**TASK ITEM**:
Nothing past the line containing "# K2Yb2Si2S7Se, PBE: a" belongs in the output. Copy exactly every line of the data below from the first up to and including it.

**DATASET ENTRIES**:
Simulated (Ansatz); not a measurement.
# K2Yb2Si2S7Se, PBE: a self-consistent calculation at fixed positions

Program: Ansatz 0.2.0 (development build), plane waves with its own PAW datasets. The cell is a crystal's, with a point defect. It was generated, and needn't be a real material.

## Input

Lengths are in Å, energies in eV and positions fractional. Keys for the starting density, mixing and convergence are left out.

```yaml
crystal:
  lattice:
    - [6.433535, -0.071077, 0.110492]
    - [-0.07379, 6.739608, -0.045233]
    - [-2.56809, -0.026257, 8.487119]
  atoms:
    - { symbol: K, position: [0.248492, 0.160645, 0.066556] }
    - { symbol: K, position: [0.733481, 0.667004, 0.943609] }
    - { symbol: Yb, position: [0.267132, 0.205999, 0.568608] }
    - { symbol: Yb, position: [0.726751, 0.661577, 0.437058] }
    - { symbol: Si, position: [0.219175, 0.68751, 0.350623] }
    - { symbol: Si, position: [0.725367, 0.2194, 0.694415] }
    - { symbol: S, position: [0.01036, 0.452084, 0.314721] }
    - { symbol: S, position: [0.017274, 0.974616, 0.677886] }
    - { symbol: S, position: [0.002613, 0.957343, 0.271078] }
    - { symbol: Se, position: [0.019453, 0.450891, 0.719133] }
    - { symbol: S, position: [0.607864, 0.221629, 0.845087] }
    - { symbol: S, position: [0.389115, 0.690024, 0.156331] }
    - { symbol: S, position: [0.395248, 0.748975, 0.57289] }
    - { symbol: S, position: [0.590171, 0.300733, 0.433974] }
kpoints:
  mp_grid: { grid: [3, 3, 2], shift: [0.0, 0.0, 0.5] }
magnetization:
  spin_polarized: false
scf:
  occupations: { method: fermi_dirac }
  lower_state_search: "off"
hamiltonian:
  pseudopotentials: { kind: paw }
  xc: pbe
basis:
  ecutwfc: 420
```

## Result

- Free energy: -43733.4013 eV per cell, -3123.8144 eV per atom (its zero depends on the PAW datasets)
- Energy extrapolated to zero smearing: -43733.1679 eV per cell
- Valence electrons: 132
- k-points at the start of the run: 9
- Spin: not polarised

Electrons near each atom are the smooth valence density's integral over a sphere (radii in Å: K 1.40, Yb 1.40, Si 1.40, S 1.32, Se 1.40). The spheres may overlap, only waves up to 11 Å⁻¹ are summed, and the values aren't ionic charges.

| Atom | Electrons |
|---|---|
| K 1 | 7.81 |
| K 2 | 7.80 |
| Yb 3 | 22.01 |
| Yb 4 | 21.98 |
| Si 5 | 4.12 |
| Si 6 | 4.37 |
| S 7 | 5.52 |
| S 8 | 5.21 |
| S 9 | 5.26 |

**ANSWER SPACE**:
Simulated (Ansatz); not a measurement.
# K2Yb2Si2S7Se, PBE: a self-consistent calculation at fixed positions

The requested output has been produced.